▸ **INFORMATION GIVEN**
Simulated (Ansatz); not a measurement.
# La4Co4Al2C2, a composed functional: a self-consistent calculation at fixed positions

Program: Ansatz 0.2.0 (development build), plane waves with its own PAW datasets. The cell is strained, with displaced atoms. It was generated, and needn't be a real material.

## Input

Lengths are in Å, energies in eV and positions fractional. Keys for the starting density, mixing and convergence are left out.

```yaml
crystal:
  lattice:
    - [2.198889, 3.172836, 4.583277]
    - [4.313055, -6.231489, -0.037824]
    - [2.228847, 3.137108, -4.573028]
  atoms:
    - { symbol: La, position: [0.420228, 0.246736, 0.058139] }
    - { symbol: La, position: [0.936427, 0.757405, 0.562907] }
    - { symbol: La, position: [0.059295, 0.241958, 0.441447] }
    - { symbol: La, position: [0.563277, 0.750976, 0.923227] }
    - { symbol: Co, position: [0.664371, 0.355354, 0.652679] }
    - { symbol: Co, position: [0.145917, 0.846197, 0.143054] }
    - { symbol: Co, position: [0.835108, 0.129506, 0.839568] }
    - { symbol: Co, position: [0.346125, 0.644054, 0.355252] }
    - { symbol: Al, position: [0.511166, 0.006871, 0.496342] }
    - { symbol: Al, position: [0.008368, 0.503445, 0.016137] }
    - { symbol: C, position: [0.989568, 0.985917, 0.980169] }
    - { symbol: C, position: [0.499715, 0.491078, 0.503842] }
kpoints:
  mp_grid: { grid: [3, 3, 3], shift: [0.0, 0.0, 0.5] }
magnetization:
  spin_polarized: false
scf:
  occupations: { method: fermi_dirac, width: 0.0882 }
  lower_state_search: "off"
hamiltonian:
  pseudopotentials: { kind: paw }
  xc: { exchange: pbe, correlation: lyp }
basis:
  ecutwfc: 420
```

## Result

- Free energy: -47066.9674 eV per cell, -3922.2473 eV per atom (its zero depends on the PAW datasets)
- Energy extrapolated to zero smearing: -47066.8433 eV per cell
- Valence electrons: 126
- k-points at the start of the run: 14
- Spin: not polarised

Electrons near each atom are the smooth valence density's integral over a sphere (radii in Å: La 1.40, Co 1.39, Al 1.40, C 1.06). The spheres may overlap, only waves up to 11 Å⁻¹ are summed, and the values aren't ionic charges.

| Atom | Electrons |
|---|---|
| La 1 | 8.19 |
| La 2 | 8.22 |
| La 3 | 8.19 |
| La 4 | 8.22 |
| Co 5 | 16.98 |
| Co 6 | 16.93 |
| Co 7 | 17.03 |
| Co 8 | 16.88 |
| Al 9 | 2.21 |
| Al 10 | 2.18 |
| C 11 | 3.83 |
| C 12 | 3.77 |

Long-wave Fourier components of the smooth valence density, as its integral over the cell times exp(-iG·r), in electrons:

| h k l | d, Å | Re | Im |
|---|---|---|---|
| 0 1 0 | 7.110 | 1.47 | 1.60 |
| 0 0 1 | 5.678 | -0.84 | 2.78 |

▸ **TASK ITEM**
Look through the data above and return exactly the lines from the one that contains "Å | Re | Im |" to the one that contains "1.47 | 1.60 |", inclusive, with nothing else.

▸ **RESPONSE BOX**
| h k l | d, Å | Re | Im |
|---|---|---|---|
| 0 1 0 | 7.110 | 1.47 | 1.60 |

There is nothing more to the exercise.